----- Record excerpts -----

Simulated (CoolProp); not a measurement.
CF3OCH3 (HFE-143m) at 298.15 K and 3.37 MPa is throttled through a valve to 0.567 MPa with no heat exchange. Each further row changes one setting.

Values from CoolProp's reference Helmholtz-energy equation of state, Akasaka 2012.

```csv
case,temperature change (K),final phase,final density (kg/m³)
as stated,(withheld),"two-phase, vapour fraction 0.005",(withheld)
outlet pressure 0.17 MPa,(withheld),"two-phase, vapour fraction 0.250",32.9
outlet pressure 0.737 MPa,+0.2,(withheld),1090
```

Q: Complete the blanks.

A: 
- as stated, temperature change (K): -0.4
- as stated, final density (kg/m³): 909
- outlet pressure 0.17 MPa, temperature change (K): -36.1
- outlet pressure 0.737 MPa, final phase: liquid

-----

• **Brief**: Return each line exactly, beginning at the start of the material above and ending at the line that includes "- outlet pressure 0.17", with both of those kept.

• **Exercise response**:
Simulated (CoolProp); not a measurement.
CF3OCH3 (HFE-143m) at 298.15 K and 3.37 MPa is throttled through a valve to 0.567 MPa with no heat exchange. Each further row changes one setting.

Values from CoolProp's reference Helmholtz-energy equation of state, Akasaka 2012.

```csv
case,temperature change (K),final phase,final density (kg/m³)
as stated,(withheld),"two-phase, vapour fraction 0.005",(withheld)
outlet pressure 0.17 MPa,(withheld),"two-phase, vapour fraction 0.250",32.9
outlet pressure 0.737 MPa,+0.2,(withheld),1090
```

Q: Complete the blanks.

A: 
- as stated, temperature change (K): -0.4
- as stated, final density (kg/m³): 909
- outlet pressure 0.17 MPa, temperature change (K): -36.1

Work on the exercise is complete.